+++ MATERIAL SUPPLIED +++
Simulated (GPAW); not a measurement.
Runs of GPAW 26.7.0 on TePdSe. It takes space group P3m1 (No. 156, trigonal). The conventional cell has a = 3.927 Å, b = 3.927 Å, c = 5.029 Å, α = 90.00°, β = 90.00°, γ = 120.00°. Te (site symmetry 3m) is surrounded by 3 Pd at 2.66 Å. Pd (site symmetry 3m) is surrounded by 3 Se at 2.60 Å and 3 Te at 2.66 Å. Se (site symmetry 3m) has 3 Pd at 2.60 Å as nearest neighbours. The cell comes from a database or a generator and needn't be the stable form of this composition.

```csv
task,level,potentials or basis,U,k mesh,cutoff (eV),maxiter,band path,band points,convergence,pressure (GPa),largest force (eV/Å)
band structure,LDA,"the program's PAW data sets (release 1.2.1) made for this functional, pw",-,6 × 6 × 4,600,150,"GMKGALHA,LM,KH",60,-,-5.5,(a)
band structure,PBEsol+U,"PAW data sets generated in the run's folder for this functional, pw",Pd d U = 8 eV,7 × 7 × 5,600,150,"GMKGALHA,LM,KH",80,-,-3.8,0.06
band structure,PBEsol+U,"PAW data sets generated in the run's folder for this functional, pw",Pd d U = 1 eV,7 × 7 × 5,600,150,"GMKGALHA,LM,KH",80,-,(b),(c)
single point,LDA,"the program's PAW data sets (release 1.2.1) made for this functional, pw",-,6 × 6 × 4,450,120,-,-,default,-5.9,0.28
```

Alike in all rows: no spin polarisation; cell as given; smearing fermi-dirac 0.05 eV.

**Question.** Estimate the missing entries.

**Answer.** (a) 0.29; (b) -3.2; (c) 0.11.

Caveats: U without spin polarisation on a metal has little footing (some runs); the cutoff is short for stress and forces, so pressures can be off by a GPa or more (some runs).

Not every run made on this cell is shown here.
+++

▶ **WORK ITEM**:
The required output is the entries from their opening line through the line holding "Caveats: U without", repeated exactly, with both end lines kept.

▶ **PROBLEM SOLUTION**:
Simulated (GPAW); not a measurement.
Runs of GPAW 26.7.0 on TePdSe. It takes space group P3m1 (No. 156, trigonal). The conventional cell has a = 3.927 Å, b = 3.927 Å, c = 5.029 Å, α = 90.00°, β = 90.00°, γ = 120.00°. Te (site symmetry 3m) is surrounded by 3 Pd at 2.66 Å. Pd (site symmetry 3m) is surrounded by 3 Se at 2.60 Å and 3 Te at 2.66 Å. Se (site symmetry 3m) has 3 Pd at 2.60 Å as nearest neighbours. The cell comes from a database or a generator and needn't be the stable form of this composition.

```csv
task,level,potentials or basis,U,k mesh,cutoff (eV),maxiter,band path,band points,convergence,pressure (GPa),largest force (eV/Å)
band structure,LDA,"the program's PAW data sets (release 1.2.1) made for this functional, pw",-,6 × 6 × 4,600,150,"GMKGALHA,LM,KH",60,-,-5.5,(a)
band structure,PBEsol+U,"PAW data sets generated in the run's folder for this functional, pw",Pd d U = 8 eV,7 × 7 × 5,600,150,"GMKGALHA,LM,KH",80,-,-3.8,0.06
band structure,PBEsol+U,"PAW data sets generated in the run's folder for this functional, pw",Pd d U = 1 eV,7 × 7 × 5,600,150,"GMKGALHA,LM,KH",80,-,(b),(c)
single point,LDA,"the program's PAW data sets (release 1.2.1) made for this functional, pw",-,6 × 6 × 4,450,120,-,-,default,-5.9,0.28
```

Alike in all rows: no spin polarisation; cell as given; smearing fermi-dirac 0.05 eV.

**Question.** Estimate the missing entries.

**Answer.** (a) 0.29; (b) -3.2; (c) 0.11.

Caveats: U without spin polarisation on a metal has little footing (some runs); the cutoff is short for stress and forces, so pressures can be off by a GPa or more (some runs).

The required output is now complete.